### Required action
The line containing "9.41 | -0.010 |" marks the end: write out exactly every line from the first line of the data below through that line, and only those.

+-------+
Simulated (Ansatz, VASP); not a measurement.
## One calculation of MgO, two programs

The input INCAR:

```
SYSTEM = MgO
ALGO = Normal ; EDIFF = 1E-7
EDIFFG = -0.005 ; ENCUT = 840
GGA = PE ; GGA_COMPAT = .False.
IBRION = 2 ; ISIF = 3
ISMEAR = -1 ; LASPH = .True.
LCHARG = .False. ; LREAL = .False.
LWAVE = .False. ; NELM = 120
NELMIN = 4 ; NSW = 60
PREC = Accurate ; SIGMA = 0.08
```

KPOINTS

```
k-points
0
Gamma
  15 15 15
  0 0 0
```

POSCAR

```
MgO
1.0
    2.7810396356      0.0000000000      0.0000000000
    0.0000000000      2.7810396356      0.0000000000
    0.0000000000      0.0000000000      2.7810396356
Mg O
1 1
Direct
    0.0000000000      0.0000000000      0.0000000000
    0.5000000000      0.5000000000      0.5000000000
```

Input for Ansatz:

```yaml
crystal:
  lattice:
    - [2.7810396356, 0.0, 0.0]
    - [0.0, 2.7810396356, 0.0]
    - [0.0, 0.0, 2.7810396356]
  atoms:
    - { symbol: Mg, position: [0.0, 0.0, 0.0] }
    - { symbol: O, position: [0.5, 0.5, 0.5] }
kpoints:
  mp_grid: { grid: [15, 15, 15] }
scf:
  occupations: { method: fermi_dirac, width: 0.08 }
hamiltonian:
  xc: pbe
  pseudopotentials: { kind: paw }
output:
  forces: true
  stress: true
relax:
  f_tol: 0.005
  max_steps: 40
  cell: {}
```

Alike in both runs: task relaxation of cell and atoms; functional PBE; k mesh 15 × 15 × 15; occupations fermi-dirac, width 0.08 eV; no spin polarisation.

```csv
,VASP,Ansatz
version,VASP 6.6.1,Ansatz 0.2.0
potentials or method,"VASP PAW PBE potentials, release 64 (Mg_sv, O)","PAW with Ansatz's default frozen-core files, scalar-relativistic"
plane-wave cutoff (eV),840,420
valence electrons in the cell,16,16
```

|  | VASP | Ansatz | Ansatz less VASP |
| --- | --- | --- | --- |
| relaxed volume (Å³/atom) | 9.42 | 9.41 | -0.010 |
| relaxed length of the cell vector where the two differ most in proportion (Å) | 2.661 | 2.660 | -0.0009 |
+-------+

### Your solution
Simulated (Ansatz, VASP); not a measurement.
## One calculation of MgO, two programs

The input INCAR:

```
SYSTEM = MgO
ALGO = Normal ; EDIFF = 1E-7
EDIFFG = -0.005 ; ENCUT = 840
GGA = PE ; GGA_COMPAT = .False.
IBRION = 2 ; ISIF = 3
ISMEAR = -1 ; LASPH = .True.
LCHARG = .False. ; LREAL = .False.
LWAVE = .False. ; NELM = 120
NELMIN = 4 ; NSW = 60
PREC = Accurate ; SIGMA = 0.08
```

KPOINTS

```
k-points
0
Gamma
  15 15 15
  0 0 0
```

POSCAR

```
MgO
1.0
    2.7810396356      0.0000000000      0.0000000000
    0.0000000000      2.7810396356      0.0000000000
    0.0000000000      0.0000000000      2.7810396356
Mg O
1 1
Direct
    0.0000000000      0.0000000000      0.0000000000
    0.5000000000      0.5000000000      0.5000000000
```

Input for Ansatz:

```yaml
crystal:
  lattice:
    - [2.7810396356, 0.0, 0.0]
    - [0.0, 2.7810396356, 0.0]
    - [0.0, 0.0, 2.7810396356]
  atoms:
    - { symbol: Mg, position: [0.0, 0.0, 0.0] }
    - { symbol: O, position: [0.5, 0.5, 0.5] }
kpoints:
  mp_grid: { grid: [15, 15, 15] }
scf:
  occupations: { method: fermi_dirac, width: 0.08 }
hamiltonian:
  xc: pbe
  pseudopotentials: { kind: paw }
output:
  forces: true
  stress: true
relax:
  f_tol: 0.005
  max_steps: 40
  cell: {}
```

Alike in both runs: task relaxation of cell and atoms; functional PBE; k mesh 15 × 15 × 15; occupations fermi-dirac, width 0.08 eV; no spin polarisation.

```csv
,VASP,Ansatz
version,VASP 6.6.1,Ansatz 0.2.0
potentials or method,"VASP PAW PBE potentials, release 64 (Mg_sv, O)","PAW with Ansatz's default frozen-core files, scalar-relativistic"
plane-wave cutoff (eV),840,420
valence electrons in the cell,16,16
```

|  | VASP | Ansatz | Ansatz less VASP |
| --- | --- | --- | --- |
| relaxed volume (Å³/atom) | 9.42 | 9.41 | -0.010 |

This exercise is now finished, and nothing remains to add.